• _Task item_
Write out exactly the first lines of the listing, ending on the line that contains "The cell: 8".

• _Supplied entries_

.....

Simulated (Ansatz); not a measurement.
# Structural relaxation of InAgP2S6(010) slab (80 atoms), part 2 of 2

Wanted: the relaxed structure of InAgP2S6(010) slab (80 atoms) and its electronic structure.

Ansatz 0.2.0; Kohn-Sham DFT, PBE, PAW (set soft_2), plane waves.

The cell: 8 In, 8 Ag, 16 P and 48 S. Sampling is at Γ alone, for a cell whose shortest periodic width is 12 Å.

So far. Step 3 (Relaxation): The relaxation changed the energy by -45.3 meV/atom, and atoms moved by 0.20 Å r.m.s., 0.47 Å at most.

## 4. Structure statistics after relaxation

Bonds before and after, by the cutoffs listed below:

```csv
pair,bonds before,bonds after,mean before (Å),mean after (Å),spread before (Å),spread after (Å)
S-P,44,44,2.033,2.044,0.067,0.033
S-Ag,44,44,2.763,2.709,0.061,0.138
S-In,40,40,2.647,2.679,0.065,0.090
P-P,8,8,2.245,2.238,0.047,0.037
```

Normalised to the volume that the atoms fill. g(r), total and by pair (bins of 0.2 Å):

.....

• _Task solution_
Simulated (Ansatz); not a measurement.
# Structural relaxation of InAgP2S6(010) slab (80 atoms), part 2 of 2

Wanted: the relaxed structure of InAgP2S6(010) slab (80 atoms) and its electronic structure.

Ansatz 0.2.0; Kohn-Sham DFT, PBE, PAW (set soft_2), plane waves.

The cell: 8 In, 8 Ag, 16 P and 48 S. Sampling is at Γ alone, for a cell whose shortest periodic width is 12 Å.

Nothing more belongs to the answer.